• _Requirement_
Word for word, transcribe the data below from the line with "ABINIT 10.8.3; PBE" to the line with "The cheap functional", keeping both of those lines.

• _Supplied entries_
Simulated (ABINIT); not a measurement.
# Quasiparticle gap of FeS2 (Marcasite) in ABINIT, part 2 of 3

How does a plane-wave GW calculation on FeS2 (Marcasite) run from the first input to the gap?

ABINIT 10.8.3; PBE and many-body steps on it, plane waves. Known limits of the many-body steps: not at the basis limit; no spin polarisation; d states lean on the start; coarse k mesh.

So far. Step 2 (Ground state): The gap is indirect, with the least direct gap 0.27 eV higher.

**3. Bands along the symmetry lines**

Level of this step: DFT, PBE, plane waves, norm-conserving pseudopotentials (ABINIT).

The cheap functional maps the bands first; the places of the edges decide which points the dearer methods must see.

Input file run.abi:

• _Exercise solution_
ABINIT 10.8.3; PBE and many-body steps on it, plane waves. Known limits of the many-body steps: not at the basis limit; no spin polarisation; d states lean on the start; coarse k mesh.

So far. Step 2 (Ground state): The gap is indirect, with the least direct gap 0.27 eV higher.

**3. Bands along the symmetry lines**

Level of this step: DFT, PBE, plane waves, norm-conserving pseudopotentials (ABINIT).

The cheap functional maps the bands first; the places of the edges decide which points the dearer methods must see.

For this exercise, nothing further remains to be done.